[WORK TASK]
In the reply, include exactly the lines of the entries below from the first to the line with "POTCAR, in this", that line included.

[DATASET ENTRIES]
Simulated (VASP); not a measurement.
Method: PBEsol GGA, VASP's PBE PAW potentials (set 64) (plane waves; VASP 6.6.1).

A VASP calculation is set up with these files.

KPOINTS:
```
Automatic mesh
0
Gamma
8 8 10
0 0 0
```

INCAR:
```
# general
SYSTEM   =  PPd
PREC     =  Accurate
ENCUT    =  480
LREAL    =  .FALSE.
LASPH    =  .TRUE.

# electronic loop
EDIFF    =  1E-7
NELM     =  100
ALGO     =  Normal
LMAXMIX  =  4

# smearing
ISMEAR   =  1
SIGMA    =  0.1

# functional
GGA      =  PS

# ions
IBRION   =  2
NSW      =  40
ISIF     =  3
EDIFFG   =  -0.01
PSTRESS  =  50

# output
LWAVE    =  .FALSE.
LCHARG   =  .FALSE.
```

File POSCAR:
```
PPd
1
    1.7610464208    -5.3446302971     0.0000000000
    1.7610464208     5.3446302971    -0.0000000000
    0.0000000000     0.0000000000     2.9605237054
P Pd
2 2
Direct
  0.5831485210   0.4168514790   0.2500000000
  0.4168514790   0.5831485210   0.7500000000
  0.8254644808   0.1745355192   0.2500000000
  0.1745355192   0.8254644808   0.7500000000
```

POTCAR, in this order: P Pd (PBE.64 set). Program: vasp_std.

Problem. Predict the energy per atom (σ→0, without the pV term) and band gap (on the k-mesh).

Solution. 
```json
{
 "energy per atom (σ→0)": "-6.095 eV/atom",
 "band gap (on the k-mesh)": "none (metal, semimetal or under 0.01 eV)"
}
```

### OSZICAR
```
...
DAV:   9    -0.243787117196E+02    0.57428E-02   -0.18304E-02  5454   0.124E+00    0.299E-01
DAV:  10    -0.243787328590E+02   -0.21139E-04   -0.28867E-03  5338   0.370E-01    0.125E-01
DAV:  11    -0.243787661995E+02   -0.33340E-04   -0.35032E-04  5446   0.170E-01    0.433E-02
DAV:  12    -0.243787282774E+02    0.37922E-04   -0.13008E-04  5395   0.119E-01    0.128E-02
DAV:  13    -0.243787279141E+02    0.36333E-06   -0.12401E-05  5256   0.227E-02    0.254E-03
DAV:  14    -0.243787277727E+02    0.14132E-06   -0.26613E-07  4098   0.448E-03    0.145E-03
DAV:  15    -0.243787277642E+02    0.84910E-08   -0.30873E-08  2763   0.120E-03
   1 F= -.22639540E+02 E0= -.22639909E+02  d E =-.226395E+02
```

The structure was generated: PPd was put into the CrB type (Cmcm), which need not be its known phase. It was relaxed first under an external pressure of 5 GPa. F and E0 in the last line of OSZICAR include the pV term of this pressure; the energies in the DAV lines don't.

[TASK OUTPUT]
Simulated (VASP); not a measurement.
Method: PBEsol GGA, VASP's PBE PAW potentials (set 64) (plane waves; VASP 6.6.1).

A VASP calculation is set up with these files.

KPOINTS:
```
Automatic mesh
0
Gamma
8 8 10
0 0 0
```

INCAR:
```
# general
SYSTEM   =  PPd
PREC     =  Accurate
ENCUT    =  480
LREAL    =  .FALSE.
LASPH    =  .TRUE.

# electronic loop
EDIFF    =  1E-7
NELM     =  100
ALGO     =  Normal
LMAXMIX  =  4

# smearing
ISMEAR   =  1
SIGMA    =  0.1

# functional
GGA      =  PS

# ions
IBRION   =  2
NSW      =  40
ISIF     =  3
EDIFFG   =  -0.01
PSTRESS  =  50

# output
LWAVE    =  .FALSE.
LCHARG   =  .FALSE.
```

File POSCAR:
```
PPd
1
    1.7610464208    -5.3446302971     0.0000000000
    1.7610464208     5.3446302971    -0.0000000000
    0.0000000000     0.0000000000     2.9605237054
P Pd
2 2
Direct
  0.5831485210   0.4168514790   0.2500000000
  0.4168514790   0.5831485210   0.7500000000
  0.8254644808   0.1745355192   0.2500000000
  0.1745355192   0.8254644808   0.7500000000
```

POTCAR, in this order: P Pd (PBE.64 set). Program: vasp_std.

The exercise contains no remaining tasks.